• • • • • • •

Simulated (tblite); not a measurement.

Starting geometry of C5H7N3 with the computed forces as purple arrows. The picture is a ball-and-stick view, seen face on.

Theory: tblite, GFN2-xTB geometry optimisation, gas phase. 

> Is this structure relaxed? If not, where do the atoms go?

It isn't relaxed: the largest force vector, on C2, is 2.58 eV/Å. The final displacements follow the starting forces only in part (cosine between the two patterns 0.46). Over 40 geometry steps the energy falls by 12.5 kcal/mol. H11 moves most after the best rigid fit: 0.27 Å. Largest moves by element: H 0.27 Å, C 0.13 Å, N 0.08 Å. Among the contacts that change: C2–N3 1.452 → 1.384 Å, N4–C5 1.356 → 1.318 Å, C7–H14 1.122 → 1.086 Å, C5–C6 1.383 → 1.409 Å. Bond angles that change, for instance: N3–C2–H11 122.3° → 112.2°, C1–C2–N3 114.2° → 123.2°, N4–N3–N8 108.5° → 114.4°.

• • • • • • •

ASSIGNMENT
Transcribe the opening lines of the listing exactly, please. Stop after the line that contains "the atoms go?".

EXERCISE RESULT
Simulated (tblite); not a measurement.

Starting geometry of C5H7N3 with the computed forces as purple arrows. The picture is a ball-and-stick view, seen face on.

Theory: tblite, GFN2-xTB geometry optimisation, gas phase. 

> Is this structure relaxed? If not, where do the atoms go?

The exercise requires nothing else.